▶ **Given information**
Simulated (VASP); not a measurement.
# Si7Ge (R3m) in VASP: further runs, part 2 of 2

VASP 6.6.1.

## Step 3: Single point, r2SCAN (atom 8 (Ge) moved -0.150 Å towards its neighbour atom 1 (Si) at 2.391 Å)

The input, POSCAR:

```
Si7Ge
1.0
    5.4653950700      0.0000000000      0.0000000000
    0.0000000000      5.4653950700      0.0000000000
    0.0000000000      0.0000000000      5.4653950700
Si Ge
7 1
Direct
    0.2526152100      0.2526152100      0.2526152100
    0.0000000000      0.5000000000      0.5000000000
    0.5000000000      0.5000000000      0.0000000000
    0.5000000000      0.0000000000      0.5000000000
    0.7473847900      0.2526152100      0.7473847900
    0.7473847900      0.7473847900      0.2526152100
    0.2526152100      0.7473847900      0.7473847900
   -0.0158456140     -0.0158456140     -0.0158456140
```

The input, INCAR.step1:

▶ **Assignment**
Would you retype all of the data exactly as shown?

▶ **Task answer**
Simulated (VASP); not a measurement.
# Si7Ge (R3m) in VASP: further runs, part 2 of 2

VASP 6.6.1.

## Step 3: Single point, r2SCAN (atom 8 (Ge) moved -0.150 Å towards its neighbour atom 1 (Si) at 2.391 Å)

The input, POSCAR:

```
Si7Ge
1.0
    5.4653950700      0.0000000000      0.0000000000
    0.0000000000      5.4653950700      0.0000000000
    0.0000000000      0.0000000000      5.4653950700
Si Ge
7 1
Direct
    0.2526152100      0.2526152100      0.2526152100
    0.0000000000      0.5000000000      0.5000000000
    0.5000000000      0.5000000000      0.0000000000
    0.5000000000      0.0000000000      0.5000000000
    0.7473847900      0.2526152100      0.7473847900
    0.7473847900      0.7473847900      0.2526152100
    0.2526152100      0.7473847900      0.7473847900
   -0.0158456140     -0.0158456140     -0.0158456140
```

The input, INCAR.step1:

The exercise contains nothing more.